ASSIGNMENT:
Your answer should consist solely of the lines from the first line of the data through the line with "The run is spin-polarised.", each reproduced exactly.

INPUT DATA START

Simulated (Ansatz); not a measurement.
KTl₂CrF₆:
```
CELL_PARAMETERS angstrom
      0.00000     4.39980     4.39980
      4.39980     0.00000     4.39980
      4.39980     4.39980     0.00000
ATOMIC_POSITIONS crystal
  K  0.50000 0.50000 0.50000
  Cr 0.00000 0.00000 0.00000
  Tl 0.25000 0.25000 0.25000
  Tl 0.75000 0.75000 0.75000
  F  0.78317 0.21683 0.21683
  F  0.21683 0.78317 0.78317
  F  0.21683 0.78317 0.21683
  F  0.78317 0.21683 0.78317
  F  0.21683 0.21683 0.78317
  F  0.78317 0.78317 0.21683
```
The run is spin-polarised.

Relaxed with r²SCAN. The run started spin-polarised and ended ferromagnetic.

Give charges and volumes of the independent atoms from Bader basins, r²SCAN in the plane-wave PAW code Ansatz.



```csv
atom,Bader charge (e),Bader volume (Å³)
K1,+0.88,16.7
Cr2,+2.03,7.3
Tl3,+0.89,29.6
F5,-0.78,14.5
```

INPUT DATA END

ANSWER BOX:
Simulated (Ansatz); not a measurement.
KTl₂CrF₆:
```
CELL_PARAMETERS angstrom
      0.00000     4.39980     4.39980
      4.39980     0.00000     4.39980
      4.39980     4.39980     0.00000
ATOMIC_POSITIONS crystal
  K  0.50000 0.50000 0.50000
  Cr 0.00000 0.00000 0.00000
  Tl 0.25000 0.25000 0.25000
  Tl 0.75000 0.75000 0.75000
  F  0.78317 0.21683 0.21683
  F  0.21683 0.78317 0.78317
  F  0.21683 0.78317 0.21683
  F  0.78317 0.21683 0.78317
  F  0.21683 0.21683 0.78317
  F  0.78317 0.78317 0.21683
```
The run is spin-polarised.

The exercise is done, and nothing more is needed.